Exercise
Lines after the one containing "Diamond, treated with HSE06 in Ansatz (PAW)." are to be omitted; print exactly each line from the start of the records up to and including it.

--- Data for analysis Enclosed Below ---

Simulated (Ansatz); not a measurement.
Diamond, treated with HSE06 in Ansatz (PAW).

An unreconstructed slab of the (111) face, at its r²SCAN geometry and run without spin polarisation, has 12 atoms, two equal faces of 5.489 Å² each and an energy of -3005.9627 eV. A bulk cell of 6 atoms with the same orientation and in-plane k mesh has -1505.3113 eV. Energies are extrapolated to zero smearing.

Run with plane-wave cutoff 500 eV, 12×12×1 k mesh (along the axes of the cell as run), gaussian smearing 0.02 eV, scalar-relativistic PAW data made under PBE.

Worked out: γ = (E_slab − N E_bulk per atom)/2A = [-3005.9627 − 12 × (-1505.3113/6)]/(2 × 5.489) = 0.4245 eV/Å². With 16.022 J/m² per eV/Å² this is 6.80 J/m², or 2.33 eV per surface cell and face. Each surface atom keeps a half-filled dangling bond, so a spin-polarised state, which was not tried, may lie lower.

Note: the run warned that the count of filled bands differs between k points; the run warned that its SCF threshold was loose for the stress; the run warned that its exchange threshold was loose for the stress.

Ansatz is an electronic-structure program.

--- End of Enclosed Data for analysis ---

Answer box
Simulated (Ansatz); not a measurement.
Diamond, treated with HSE06 in Ansatz (PAW).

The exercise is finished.